[Work request]: Repeat exactly the lines of the listing below, please, starting with the first and ending with the line containing "The starting structure"; leave out the rest.

**** Entries supplied
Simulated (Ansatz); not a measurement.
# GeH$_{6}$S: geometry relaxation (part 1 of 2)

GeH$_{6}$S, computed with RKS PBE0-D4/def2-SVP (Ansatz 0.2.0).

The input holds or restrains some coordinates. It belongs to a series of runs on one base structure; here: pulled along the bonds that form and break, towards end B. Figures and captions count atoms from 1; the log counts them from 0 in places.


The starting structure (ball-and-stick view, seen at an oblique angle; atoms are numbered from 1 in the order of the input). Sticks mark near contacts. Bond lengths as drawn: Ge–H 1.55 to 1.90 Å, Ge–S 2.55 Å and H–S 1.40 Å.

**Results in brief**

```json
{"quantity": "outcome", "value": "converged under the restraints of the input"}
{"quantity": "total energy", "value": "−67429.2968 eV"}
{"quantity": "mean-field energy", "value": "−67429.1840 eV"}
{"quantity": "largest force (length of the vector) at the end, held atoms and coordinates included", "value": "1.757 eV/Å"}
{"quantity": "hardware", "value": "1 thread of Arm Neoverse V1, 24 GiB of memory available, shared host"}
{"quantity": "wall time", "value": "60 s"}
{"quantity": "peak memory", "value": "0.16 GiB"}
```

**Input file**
********

[Written answer]:
Simulated (Ansatz); not a measurement.
# GeH$_{6}$S: geometry relaxation (part 1 of 2)

GeH$_{6}$S, computed with RKS PBE0-D4/def2-SVP (Ansatz 0.2.0).

The input holds or restrains some coordinates. It belongs to a series of runs on one base structure; here: pulled along the bonds that form and break, towards end B. Figures and captions count atoms from 1; the log counts them from 0 in places.


The starting structure (ball-and-stick view, seen at an oblique angle; atoms are numbered from 1 in the order of the input). Sticks mark near contacts. Bond lengths as drawn: Ge–H 1.55 to 1.90 Å, Ge–S 2.55 Å and H–S 1.40 Å.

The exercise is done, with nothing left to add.